+ + + +
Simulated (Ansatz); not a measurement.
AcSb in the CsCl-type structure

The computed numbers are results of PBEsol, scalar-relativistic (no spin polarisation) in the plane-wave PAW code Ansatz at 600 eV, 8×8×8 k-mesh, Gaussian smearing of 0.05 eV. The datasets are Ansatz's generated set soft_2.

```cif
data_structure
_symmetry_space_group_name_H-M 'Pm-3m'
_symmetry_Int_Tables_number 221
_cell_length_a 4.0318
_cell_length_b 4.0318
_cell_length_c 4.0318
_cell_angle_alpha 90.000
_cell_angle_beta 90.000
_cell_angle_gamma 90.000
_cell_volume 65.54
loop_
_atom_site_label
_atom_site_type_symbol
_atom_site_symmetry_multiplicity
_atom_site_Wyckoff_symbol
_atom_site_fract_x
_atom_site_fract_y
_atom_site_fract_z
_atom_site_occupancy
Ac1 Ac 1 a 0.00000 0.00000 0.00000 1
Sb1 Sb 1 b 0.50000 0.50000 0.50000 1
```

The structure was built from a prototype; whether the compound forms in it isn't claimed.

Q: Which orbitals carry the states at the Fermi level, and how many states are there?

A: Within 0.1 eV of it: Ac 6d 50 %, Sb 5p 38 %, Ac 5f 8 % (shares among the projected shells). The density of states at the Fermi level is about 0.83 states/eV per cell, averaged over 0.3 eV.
+ + + +

After locating the line with "AcSb in the CsCl-type structure" above, return that line and every later line through the one with "Q: Which orbitals", word for word and with nothing else.

Worked solution:
AcSb in the CsCl-type structure

The computed numbers are results of PBEsol, scalar-relativistic (no spin polarisation) in the plane-wave PAW code Ansatz at 600 eV, 8×8×8 k-mesh, Gaussian smearing of 0.05 eV. The datasets are Ansatz's generated set soft_2.

```cif
data_structure
_symmetry_space_group_name_H-M 'Pm-3m'
_symmetry_Int_Tables_number 221
_cell_length_a 4.0318
_cell_length_b 4.0318
_cell_length_c 4.0318
_cell_angle_alpha 90.000
_cell_angle_beta 90.000
_cell_angle_gamma 90.000
_cell_volume 65.54
loop_
_atom_site_label
_atom_site_type_symbol
_atom_site_symmetry_multiplicity
_atom_site_Wyckoff_symbol
_atom_site_fract_x
_atom_site_fract_y
_atom_site_fract_z
_atom_site_occupancy
Ac1 Ac 1 a 0.00000 0.00000 0.00000 1
Sb1 Sb 1 b 0.50000 0.50000 0.50000 1
```

The structure was built from a prototype; whether the compound forms in it isn't claimed.

Q: Which orbitals carry the states at the Fermi level, and how many states are there?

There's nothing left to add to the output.